## EXTRACTED ENTRIES
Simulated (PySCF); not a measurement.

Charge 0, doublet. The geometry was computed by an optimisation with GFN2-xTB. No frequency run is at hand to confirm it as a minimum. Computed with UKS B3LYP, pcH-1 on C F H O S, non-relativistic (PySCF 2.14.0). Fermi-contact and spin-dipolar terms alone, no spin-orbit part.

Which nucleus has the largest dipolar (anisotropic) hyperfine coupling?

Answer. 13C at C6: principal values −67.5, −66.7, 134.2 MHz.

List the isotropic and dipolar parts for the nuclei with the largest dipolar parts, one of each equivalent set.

## ACTION ITEM
Repeat, word for word, the lines from the opening of the material through the line containing "Answer. 13C at".

## WRITTEN ANSWER
Simulated (PySCF); not a measurement.

Charge 0, doublet. The geometry was computed by an optimisation with GFN2-xTB. No frequency run is at hand to confirm it as a minimum. Computed with UKS B3LYP, pcH-1 on C F H O S, non-relativistic (PySCF 2.14.0). Fermi-contact and spin-dipolar terms alone, no spin-orbit part.

Which nucleus has the largest dipolar (anisotropic) hyperfine coupling?

Answer. 13C at C6: principal values −67.5, −66.7, 134.2 MHz.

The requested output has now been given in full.